*** DATA RECORDS Section Begins ***

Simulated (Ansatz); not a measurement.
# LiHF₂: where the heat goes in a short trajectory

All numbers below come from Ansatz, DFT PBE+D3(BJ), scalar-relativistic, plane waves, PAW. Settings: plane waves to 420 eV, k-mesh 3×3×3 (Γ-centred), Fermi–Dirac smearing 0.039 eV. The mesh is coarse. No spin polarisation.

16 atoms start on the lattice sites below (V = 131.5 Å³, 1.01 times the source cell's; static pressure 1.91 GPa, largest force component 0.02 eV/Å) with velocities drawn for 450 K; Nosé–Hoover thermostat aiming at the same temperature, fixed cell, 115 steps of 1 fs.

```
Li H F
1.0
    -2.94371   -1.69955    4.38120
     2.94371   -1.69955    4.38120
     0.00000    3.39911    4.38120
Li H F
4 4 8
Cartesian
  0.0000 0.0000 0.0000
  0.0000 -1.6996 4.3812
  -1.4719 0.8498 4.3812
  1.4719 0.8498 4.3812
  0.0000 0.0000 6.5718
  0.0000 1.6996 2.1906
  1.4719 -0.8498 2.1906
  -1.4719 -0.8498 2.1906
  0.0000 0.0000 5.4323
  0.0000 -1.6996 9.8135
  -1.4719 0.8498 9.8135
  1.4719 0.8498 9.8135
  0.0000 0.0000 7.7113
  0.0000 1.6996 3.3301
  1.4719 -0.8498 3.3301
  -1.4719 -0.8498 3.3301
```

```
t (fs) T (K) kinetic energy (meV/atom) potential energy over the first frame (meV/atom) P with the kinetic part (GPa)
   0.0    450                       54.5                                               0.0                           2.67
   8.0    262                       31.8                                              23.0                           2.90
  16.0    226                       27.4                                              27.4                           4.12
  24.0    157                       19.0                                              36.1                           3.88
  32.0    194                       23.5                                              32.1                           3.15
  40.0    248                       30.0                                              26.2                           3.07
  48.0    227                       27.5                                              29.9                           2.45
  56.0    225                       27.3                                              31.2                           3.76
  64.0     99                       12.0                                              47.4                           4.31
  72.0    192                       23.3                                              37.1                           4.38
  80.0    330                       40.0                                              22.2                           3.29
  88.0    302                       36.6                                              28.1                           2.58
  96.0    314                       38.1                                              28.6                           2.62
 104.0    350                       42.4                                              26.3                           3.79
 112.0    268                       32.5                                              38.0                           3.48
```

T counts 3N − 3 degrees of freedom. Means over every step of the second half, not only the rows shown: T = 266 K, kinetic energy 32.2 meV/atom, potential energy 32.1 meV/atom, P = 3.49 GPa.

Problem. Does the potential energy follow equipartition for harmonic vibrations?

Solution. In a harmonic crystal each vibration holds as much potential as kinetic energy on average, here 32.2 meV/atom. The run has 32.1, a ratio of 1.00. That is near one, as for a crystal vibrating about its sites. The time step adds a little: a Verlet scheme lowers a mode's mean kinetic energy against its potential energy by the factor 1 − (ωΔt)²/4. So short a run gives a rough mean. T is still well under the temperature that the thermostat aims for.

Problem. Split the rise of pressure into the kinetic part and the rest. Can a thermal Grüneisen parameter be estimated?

*** DATA RECORDS Section Ends ***

__REQUIRED ACTION__:
Only the lines from the start of the data to the line holding "All numbers below" are wanted; return them exactly, both ends included.

__EXERCISE RESULT__:
Simulated (Ansatz); not a measurement.
# LiHF₂: where the heat goes in a short trajectory

All numbers below come from Ansatz, DFT PBE+D3(BJ), scalar-relativistic, plane waves, PAW. Settings: plane waves to 420 eV, k-mesh 3×3×3 (Γ-centred), Fermi–Dirac smearing 0.039 eV. The mesh is coarse. No spin polarisation.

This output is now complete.